Work request>
Set down the lines below exactly as they stand, please. Go from the first through the one containing "Result: gap on".

** Opening Information provided block **

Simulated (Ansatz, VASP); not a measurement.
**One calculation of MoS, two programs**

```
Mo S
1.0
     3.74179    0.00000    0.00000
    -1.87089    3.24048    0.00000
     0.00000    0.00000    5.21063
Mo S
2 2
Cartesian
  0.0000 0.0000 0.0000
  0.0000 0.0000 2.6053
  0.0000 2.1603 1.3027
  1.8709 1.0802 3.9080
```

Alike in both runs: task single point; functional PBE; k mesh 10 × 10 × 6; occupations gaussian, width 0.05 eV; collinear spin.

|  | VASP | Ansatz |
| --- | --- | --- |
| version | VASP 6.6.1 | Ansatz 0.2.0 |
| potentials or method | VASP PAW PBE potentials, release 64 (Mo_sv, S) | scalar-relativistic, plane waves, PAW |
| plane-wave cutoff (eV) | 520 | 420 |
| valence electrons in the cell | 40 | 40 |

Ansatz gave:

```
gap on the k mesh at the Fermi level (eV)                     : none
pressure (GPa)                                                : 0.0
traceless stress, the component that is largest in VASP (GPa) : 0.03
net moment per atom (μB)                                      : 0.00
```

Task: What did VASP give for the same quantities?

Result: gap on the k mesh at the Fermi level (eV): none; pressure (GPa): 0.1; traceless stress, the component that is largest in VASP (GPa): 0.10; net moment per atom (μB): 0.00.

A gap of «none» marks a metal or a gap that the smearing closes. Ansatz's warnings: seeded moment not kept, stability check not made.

** Closing Information provided block **

Worked solution>
Simulated (Ansatz, VASP); not a measurement.
**One calculation of MoS, two programs**

```
Mo S
1.0
     3.74179    0.00000    0.00000
    -1.87089    3.24048    0.00000
     0.00000    0.00000    5.21063
Mo S
2 2
Cartesian
  0.0000 0.0000 0.0000
  0.0000 0.0000 2.6053
  0.0000 2.1603 1.3027
  1.8709 1.0802 3.9080
```

Alike in both runs: task single point; functional PBE; k mesh 10 × 10 × 6; occupations gaussian, width 0.05 eV; collinear spin.

|  | VASP | Ansatz |
| --- | --- | --- |
| version | VASP 6.6.1 | Ansatz 0.2.0 |
| potentials or method | VASP PAW PBE potentials, release 64 (Mo_sv, S) | scalar-relativistic, plane waves, PAW |
| plane-wave cutoff (eV) | 520 | 420 |
| valence electrons in the cell | 40 | 40 |

Ansatz gave:

```
gap on the k mesh at the Fermi level (eV)                     : none
pressure (GPa)                                                : 0.0
traceless stress, the component that is largest in VASP (GPa) : 0.03
net moment per atom (μB)                                      : 0.00
```

Task: What did VASP give for the same quantities?

Result: gap on the k mesh at the Fermi level (eV): none; pressure (GPa): 0.1; traceless stress, the component that is largest in VASP (GPa): 0.10; net moment per atom (μB): 0.00.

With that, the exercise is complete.